::::

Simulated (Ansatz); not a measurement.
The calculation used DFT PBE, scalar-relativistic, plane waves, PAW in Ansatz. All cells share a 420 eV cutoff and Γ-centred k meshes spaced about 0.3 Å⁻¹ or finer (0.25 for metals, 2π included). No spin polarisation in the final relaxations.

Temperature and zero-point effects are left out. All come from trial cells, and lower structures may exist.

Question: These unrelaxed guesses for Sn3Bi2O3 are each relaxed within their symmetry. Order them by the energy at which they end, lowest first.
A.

::::

▸ **Activity**
Copy the lines above exactly, from the very first through the one containing "Temperature and zero-point", and include no other line.

▸ **Result**
Simulated (Ansatz); not a measurement.
The calculation used DFT PBE, scalar-relativistic, plane waves, PAW in Ansatz. All cells share a 420 eV cutoff and Γ-centred k meshes spaced about 0.3 Å⁻¹ or finer (0.25 for metals, 2π included). No spin polarisation in the final relaxations.

Temperature and zero-point effects are left out. All come from trial cells, and lower structures may exist.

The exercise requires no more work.